→ Required action: Write out, unaltered, each line from the top of the records below down to the line where "with what signs?**" appears, that line included.

→ Records supplied:
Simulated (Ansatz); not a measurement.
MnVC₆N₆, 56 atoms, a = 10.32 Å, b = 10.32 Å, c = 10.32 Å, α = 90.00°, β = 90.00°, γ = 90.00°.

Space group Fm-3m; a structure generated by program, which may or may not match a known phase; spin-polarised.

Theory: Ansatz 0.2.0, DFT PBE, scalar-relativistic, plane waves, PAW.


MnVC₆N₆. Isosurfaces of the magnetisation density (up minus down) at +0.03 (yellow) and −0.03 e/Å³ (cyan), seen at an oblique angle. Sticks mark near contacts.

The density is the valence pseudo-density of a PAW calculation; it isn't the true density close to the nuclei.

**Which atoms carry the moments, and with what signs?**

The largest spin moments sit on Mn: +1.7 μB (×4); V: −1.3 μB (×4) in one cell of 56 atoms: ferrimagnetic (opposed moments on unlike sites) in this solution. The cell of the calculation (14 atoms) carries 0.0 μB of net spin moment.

→ Reply:
Simulated (Ansatz); not a measurement.
MnVC₆N₆, 56 atoms, a = 10.32 Å, b = 10.32 Å, c = 10.32 Å, α = 90.00°, β = 90.00°, γ = 90.00°.

Space group Fm-3m; a structure generated by program, which may or may not match a known phase; spin-polarised.

Theory: Ansatz 0.2.0, DFT PBE, scalar-relativistic, plane waves, PAW.


MnVC₆N₆. Isosurfaces of the magnetisation density (up minus down) at +0.03 (yellow) and −0.03 e/Å³ (cyan), seen at an oblique angle. Sticks mark near contacts.

The density is the valence pseudo-density of a PAW calculation; it isn't the true density close to the nuclei.

**Which atoms carry the moments, and with what signs?**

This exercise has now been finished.